» **Task item**:
Begin at the line containing "Question: Estimate the largest force." in the data below and go on through the line containing "Answer: 0.591 eV/Å.", repeating each line exactly; include both ends and no other line.

** Stored data follows **

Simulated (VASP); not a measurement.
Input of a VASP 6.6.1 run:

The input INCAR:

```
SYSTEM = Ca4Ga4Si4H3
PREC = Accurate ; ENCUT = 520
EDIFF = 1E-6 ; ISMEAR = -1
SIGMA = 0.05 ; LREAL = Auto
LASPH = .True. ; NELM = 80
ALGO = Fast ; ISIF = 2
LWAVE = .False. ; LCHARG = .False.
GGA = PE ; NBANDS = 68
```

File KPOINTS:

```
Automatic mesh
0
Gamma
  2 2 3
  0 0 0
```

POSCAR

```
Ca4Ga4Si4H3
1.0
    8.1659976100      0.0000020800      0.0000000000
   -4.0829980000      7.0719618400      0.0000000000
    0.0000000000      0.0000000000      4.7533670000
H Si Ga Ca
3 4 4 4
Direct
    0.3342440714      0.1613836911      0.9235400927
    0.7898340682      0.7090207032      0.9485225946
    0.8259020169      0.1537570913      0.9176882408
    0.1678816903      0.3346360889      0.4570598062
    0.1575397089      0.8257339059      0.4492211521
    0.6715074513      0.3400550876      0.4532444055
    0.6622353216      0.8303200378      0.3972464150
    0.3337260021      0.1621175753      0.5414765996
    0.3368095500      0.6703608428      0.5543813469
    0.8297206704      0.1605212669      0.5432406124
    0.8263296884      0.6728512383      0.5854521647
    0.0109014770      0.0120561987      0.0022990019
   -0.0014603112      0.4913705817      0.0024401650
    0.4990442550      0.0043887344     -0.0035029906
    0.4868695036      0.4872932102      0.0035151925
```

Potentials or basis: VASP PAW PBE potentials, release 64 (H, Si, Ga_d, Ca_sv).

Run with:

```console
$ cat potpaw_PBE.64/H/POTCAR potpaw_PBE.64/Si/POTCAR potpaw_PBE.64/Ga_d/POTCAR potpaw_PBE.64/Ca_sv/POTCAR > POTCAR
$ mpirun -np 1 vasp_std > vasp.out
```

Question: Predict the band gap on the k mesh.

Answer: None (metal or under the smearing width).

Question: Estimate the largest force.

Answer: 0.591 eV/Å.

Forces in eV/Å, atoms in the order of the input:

** End of Stored data **

» **Exercise output**:
Question: Estimate the largest force.

Answer: 0.591 eV/Å.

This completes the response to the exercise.